--- SOURCE MATERIAL ---
========================

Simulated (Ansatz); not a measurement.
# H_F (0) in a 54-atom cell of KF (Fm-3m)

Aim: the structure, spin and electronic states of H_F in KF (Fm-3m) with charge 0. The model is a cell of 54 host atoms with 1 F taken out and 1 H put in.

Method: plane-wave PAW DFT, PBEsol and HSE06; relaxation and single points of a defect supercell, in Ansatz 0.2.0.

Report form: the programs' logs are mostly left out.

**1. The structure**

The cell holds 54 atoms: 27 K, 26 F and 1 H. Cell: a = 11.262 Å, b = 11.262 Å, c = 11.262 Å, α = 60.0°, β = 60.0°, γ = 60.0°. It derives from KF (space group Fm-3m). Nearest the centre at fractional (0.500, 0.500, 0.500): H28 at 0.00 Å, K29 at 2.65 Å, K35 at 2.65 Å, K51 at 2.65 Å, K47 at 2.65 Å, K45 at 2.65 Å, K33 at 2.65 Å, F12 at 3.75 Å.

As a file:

========================

--- REQUIREMENT ---
Line by line, write out the records above exactly.

--- EXERCISE ANSWER ---
Simulated (Ansatz); not a measurement.
# H_F (0) in a 54-atom cell of KF (Fm-3m)

Aim: the structure, spin and electronic states of H_F in KF (Fm-3m) with charge 0. The model is a cell of 54 host atoms with 1 F taken out and 1 H put in.

Method: plane-wave PAW DFT, PBEsol and HSE06; relaxation and single points of a defect supercell, in Ansatz 0.2.0.

Report form: the programs' logs are mostly left out.

**1. The structure**

The cell holds 54 atoms: 27 K, 26 F and 1 H. Cell: a = 11.262 Å, b = 11.262 Å, c = 11.262 Å, α = 60.0°, β = 60.0°, γ = 60.0°. It derives from KF (space group Fm-3m). Nearest the centre at fractional (0.500, 0.500, 0.500): H28 at 0.00 Å, K29 at 2.65 Å, K35 at 2.65 Å, K51 at 2.65 Å, K47 at 2.65 Å, K45 at 2.65 Å, K33 at 2.65 Å, F12 at 3.75 Å.

As a file:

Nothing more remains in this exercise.